§ **Requirement**
Here the job is to return only the lines of the material, exactly, from the first one to the line with "O 6 | 5.94 |".

§ **Given entries**
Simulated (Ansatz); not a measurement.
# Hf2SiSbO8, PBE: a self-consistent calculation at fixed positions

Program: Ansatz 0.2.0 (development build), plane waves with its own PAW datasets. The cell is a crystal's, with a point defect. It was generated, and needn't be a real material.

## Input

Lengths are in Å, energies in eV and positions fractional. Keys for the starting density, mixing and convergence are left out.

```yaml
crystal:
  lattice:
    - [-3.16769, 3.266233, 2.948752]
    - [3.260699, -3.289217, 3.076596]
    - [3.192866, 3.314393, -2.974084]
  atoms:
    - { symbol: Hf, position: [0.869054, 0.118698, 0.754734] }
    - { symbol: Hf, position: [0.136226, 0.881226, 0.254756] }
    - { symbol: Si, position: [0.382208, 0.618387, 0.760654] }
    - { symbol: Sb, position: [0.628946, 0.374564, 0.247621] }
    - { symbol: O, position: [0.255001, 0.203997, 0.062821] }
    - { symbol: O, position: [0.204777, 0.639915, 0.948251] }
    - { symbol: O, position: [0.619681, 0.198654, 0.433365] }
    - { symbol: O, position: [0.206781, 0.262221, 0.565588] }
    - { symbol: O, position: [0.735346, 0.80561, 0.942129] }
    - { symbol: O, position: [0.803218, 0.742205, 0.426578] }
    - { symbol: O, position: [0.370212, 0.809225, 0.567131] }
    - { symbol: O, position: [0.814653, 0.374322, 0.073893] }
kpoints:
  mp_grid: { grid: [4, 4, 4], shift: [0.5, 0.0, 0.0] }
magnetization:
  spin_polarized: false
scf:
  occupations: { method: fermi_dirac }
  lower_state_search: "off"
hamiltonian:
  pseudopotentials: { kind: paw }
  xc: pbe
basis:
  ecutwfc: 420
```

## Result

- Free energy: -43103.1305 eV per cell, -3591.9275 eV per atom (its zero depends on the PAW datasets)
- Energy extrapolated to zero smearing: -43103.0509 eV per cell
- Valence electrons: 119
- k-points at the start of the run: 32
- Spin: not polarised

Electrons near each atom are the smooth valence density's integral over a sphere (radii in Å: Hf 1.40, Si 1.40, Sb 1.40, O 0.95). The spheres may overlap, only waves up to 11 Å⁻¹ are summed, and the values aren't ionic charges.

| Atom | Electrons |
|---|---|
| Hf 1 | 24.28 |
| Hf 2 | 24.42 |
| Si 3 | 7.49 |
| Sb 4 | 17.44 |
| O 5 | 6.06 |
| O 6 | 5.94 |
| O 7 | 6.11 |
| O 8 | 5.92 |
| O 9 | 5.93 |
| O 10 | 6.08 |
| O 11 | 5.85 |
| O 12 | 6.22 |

§ **Answer space**
Simulated (Ansatz); not a measurement.
# Hf2SiSbO8, PBE: a self-consistent calculation at fixed positions

Program: Ansatz 0.2.0 (development build), plane waves with its own PAW datasets. The cell is a crystal's, with a point defect. It was generated, and needn't be a real material.

## Input

Lengths are in Å, energies in eV and positions fractional. Keys for the starting density, mixing and convergence are left out.

```yaml
crystal:
  lattice:
    - [-3.16769, 3.266233, 2.948752]
    - [3.260699, -3.289217, 3.076596]
    - [3.192866, 3.314393, -2.974084]
  atoms:
    - { symbol: Hf, position: [0.869054, 0.118698, 0.754734] }
    - { symbol: Hf, position: [0.136226, 0.881226, 0.254756] }
    - { symbol: Si, position: [0.382208, 0.618387, 0.760654] }
    - { symbol: Sb, position: [0.628946, 0.374564, 0.247621] }
    - { symbol: O, position: [0.255001, 0.203997, 0.062821] }
    - { symbol: O, position: [0.204777, 0.639915, 0.948251] }
    - { symbol: O, position: [0.619681, 0.198654, 0.433365] }
    - { symbol: O, position: [0.206781, 0.262221, 0.565588] }
    - { symbol: O, position: [0.735346, 0.80561, 0.942129] }
    - { symbol: O, position: [0.803218, 0.742205, 0.426578] }
    - { symbol: O, position: [0.370212, 0.809225, 0.567131] }
    - { symbol: O, position: [0.814653, 0.374322, 0.073893] }
kpoints:
  mp_grid: { grid: [4, 4, 4], shift: [0.5, 0.0, 0.0] }
magnetization:
  spin_polarized: false
scf:
  occupations: { method: fermi_dirac }
  lower_state_search: "off"
hamiltonian:
  pseudopotentials: { kind: paw }
  xc: pbe
basis:
  ecutwfc: 420
```

## Result

- Free energy: -43103.1305 eV per cell, -3591.9275 eV per atom (its zero depends on the PAW datasets)
- Energy extrapolated to zero smearing: -43103.0509 eV per cell
- Valence electrons: 119
- k-points at the start of the run: 32
- Spin: not polarised

Electrons near each atom are the smooth valence density's integral over a sphere (radii in Å: Hf 1.40, Si 1.40, Sb 1.40, O 0.95). The spheres may overlap, only waves up to 11 Å⁻¹ are summed, and the values aren't ionic charges.

| Atom | Electrons |
|---|---|
| Hf 1 | 24.28 |
| Hf 2 | 24.42 |
| Si 3 | 7.49 |
| Sb 4 | 17.44 |
| O 5 | 6.06 |
| O 6 | 5.94 |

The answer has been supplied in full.